» Exercise:
Reproduce exactly the lines below, from the first through the one containing "### Step 1. Starting point", and nothing more.

» Extracted data:
# # # # #
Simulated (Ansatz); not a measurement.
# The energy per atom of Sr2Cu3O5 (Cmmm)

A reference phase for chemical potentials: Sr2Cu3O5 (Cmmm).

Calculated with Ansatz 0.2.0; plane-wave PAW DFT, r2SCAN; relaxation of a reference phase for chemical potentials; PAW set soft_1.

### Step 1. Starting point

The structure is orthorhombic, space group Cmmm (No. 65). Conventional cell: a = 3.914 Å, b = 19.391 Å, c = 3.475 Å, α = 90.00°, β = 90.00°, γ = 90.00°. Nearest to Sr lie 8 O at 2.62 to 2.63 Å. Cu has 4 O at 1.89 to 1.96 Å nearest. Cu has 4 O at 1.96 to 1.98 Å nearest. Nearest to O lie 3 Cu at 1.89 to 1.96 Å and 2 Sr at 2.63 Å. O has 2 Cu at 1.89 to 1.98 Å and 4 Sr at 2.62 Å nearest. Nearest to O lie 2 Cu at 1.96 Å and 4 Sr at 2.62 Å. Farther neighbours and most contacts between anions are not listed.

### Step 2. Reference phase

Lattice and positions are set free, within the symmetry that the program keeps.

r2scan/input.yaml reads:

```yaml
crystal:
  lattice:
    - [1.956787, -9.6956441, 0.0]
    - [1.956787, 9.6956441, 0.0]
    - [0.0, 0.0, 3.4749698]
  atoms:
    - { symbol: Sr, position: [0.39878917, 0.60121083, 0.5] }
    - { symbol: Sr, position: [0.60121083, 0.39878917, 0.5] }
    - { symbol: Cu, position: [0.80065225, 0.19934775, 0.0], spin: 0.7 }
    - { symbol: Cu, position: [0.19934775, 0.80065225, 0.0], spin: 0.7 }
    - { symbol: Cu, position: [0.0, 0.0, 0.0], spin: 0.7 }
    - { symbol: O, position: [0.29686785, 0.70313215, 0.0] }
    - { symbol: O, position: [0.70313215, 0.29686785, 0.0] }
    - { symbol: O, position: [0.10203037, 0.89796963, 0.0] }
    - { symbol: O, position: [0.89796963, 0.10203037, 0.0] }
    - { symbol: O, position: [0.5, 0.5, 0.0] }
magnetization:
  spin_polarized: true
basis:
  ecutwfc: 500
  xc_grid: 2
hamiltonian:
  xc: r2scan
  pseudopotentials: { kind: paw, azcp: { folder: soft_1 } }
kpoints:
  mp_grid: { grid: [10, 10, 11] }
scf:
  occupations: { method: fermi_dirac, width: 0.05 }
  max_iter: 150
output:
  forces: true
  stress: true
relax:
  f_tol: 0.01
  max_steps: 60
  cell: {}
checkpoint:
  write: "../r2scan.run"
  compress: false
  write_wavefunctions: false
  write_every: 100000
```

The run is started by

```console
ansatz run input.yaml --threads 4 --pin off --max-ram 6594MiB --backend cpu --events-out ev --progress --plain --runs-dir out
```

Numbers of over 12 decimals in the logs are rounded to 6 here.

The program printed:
# # # # #

» Exercise answer:
Simulated (Ansatz); not a measurement.
# The energy per atom of Sr2Cu3O5 (Cmmm)

A reference phase for chemical potentials: Sr2Cu3O5 (Cmmm).

Calculated with Ansatz 0.2.0; plane-wave PAW DFT, r2SCAN; relaxation of a reference phase for chemical potentials; PAW set soft_1.

### Step 1. Starting point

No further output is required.